REQUIREMENT>
Leave no line out. Transcribe the whole listing exactly.

STUDY MATERIAL>

---*---

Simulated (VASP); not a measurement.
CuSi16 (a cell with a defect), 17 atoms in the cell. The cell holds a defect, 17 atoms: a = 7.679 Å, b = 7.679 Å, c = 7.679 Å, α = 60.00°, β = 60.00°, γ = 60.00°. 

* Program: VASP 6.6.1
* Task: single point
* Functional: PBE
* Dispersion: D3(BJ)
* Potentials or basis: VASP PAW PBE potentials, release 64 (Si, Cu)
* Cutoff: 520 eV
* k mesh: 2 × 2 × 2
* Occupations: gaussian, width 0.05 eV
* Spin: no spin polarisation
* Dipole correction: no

---*---

WRITTEN ANSWER>
Simulated (VASP); not a measurement.
CuSi16 (a cell with a defect), 17 atoms in the cell. The cell holds a defect, 17 atoms: a = 7.679 Å, b = 7.679 Å, c = 7.679 Å, α = 60.00°, β = 60.00°, γ = 60.00°. 

* Program: VASP 6.6.1
* Task: single point
* Functional: PBE
* Dispersion: D3(BJ)
* Potentials or basis: VASP PAW PBE potentials, release 64 (Si, Cu)
* Cutoff: 520 eV
* k mesh: 2 × 2 × 2
* Occupations: gaussian, width 0.05 eV
* Spin: no spin polarisation
* Dipole correction: no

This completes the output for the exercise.